★ ★ ★ ★

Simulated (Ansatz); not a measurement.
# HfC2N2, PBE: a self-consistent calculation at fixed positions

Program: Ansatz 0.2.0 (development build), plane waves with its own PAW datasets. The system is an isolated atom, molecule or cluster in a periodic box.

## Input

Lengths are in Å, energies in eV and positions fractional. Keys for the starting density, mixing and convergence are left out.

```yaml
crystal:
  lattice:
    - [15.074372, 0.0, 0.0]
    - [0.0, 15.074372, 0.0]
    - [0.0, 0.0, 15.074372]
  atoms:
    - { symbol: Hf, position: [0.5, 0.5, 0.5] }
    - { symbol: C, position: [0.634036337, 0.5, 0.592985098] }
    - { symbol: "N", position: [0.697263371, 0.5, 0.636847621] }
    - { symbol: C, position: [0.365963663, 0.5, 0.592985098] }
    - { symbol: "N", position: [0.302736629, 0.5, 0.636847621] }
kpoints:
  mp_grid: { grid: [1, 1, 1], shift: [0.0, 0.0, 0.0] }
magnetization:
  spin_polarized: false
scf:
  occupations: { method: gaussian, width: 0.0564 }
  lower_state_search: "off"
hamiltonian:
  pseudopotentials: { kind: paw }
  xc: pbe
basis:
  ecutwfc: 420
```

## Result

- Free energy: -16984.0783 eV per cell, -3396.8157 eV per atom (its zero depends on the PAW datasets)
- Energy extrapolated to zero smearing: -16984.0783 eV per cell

★ ★ ★ ★

WORK INSTRUCTION:
Every line above from the line with "# HfC2N2, PBE: a" to the line with "- Free energy: -16984.0783", inclusive, must be returned exactly; no other line belongs in the reply.

WRITTEN SOLUTION:
# HfC2N2, PBE: a self-consistent calculation at fixed positions

Program: Ansatz 0.2.0 (development build), plane waves with its own PAW datasets. The system is an isolated atom, molecule or cluster in a periodic box.

## Input

Lengths are in Å, energies in eV and positions fractional. Keys for the starting density, mixing and convergence are left out.

```yaml
crystal:
  lattice:
    - [15.074372, 0.0, 0.0]
    - [0.0, 15.074372, 0.0]
    - [0.0, 0.0, 15.074372]
  atoms:
    - { symbol: Hf, position: [0.5, 0.5, 0.5] }
    - { symbol: C, position: [0.634036337, 0.5, 0.592985098] }
    - { symbol: "N", position: [0.697263371, 0.5, 0.636847621] }
    - { symbol: C, position: [0.365963663, 0.5, 0.592985098] }
    - { symbol: "N", position: [0.302736629, 0.5, 0.636847621] }
kpoints:
  mp_grid: { grid: [1, 1, 1], shift: [0.0, 0.0, 0.0] }
magnetization:
  spin_polarized: false
scf:
  occupations: { method: gaussian, width: 0.0564 }
  lower_state_search: "off"
hamiltonian:
  pseudopotentials: { kind: paw }
  xc: pbe
basis:
  ecutwfc: 420
```

## Result

- Free energy: -16984.0783 eV per cell, -3396.8157 eV per atom (its zero depends on the PAW datasets)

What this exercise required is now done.